* [ASSIGNED TASK]: The lines from the top of the data down to the line with "Quantity | Value |" should be repeated exactly, both ends included.

---------- INFORMATION PROVIDED ----------
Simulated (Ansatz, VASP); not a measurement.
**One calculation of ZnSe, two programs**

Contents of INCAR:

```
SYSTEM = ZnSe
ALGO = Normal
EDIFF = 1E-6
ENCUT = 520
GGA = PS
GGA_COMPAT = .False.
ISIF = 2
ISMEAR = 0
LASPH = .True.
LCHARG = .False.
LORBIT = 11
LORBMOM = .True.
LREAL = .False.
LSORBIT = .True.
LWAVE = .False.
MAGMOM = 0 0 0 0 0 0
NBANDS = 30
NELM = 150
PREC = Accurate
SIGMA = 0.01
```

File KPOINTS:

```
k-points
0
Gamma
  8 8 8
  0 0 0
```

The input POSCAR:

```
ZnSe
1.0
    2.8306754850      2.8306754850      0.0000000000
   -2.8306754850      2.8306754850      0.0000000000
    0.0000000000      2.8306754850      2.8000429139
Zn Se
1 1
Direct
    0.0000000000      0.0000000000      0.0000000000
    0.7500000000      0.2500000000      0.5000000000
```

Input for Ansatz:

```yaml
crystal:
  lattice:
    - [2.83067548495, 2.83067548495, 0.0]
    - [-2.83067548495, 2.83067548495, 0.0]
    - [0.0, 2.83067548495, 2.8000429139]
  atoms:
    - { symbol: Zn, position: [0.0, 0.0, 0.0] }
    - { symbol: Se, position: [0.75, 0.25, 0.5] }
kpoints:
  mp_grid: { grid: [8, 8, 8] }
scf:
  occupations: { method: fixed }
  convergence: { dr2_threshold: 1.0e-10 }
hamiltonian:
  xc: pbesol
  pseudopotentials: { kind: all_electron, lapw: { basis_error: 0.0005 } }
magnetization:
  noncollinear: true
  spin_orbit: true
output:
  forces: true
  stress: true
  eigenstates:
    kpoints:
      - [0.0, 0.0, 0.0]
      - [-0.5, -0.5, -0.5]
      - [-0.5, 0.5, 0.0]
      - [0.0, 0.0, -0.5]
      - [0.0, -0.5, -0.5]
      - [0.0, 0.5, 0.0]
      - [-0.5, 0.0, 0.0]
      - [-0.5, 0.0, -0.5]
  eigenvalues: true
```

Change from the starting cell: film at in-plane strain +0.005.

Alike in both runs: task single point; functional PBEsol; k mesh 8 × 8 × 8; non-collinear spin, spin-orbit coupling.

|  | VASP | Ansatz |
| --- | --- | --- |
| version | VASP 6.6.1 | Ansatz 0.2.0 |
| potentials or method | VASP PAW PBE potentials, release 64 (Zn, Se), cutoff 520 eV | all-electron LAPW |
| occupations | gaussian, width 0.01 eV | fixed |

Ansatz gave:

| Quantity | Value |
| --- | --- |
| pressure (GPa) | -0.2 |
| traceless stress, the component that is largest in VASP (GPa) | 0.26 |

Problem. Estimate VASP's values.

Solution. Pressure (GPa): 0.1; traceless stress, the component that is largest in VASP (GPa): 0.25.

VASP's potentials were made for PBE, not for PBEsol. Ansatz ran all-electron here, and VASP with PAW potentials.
----------

* [EXERCISE OUTPUT]:
Simulated (Ansatz, VASP); not a measurement.
**One calculation of ZnSe, two programs**

Contents of INCAR:

```
SYSTEM = ZnSe
ALGO = Normal
EDIFF = 1E-6
ENCUT = 520
GGA = PS
GGA_COMPAT = .False.
ISIF = 2
ISMEAR = 0
LASPH = .True.
LCHARG = .False.
LORBIT = 11
LORBMOM = .True.
LREAL = .False.
LSORBIT = .True.
LWAVE = .False.
MAGMOM = 0 0 0 0 0 0
NBANDS = 30
NELM = 150
PREC = Accurate
SIGMA = 0.01
```

File KPOINTS:

```
k-points
0
Gamma
  8 8 8
  0 0 0
```

The input POSCAR:

```
ZnSe
1.0
    2.8306754850      2.8306754850      0.0000000000
   -2.8306754850      2.8306754850      0.0000000000
    0.0000000000      2.8306754850      2.8000429139
Zn Se
1 1
Direct
    0.0000000000      0.0000000000      0.0000000000
    0.7500000000      0.2500000000      0.5000000000
```

Input for Ansatz:

```yaml
crystal:
  lattice:
    - [2.83067548495, 2.83067548495, 0.0]
    - [-2.83067548495, 2.83067548495, 0.0]
    - [0.0, 2.83067548495, 2.8000429139]
  atoms:
    - { symbol: Zn, position: [0.0, 0.0, 0.0] }
    - { symbol: Se, position: [0.75, 0.25, 0.5] }
kpoints:
  mp_grid: { grid: [8, 8, 8] }
scf:
  occupations: { method: fixed }
  convergence: { dr2_threshold: 1.0e-10 }
hamiltonian:
  xc: pbesol
  pseudopotentials: { kind: all_electron, lapw: { basis_error: 0.0005 } }
magnetization:
  noncollinear: true
  spin_orbit: true
output:
  forces: true
  stress: true
  eigenstates:
    kpoints:
      - [0.0, 0.0, 0.0]
      - [-0.5, -0.5, -0.5]
      - [-0.5, 0.5, 0.0]
      - [0.0, 0.0, -0.5]
      - [0.0, -0.5, -0.5]
      - [0.0, 0.5, 0.0]
      - [-0.5, 0.0, 0.0]
      - [-0.5, 0.0, -0.5]
  eigenvalues: true
```

Change from the starting cell: film at in-plane strain +0.005.

Alike in both runs: task single point; functional PBEsol; k mesh 8 × 8 × 8; non-collinear spin, spin-orbit coupling.

|  | VASP | Ansatz |
| --- | --- | --- |
| version | VASP 6.6.1 | Ansatz 0.2.0 |
| potentials or method | VASP PAW PBE potentials, release 64 (Zn, Se), cutoff 520 eV | all-electron LAPW |
| occupations | gaussian, width 0.01 eV | fixed |

Ansatz gave:

| Quantity | Value |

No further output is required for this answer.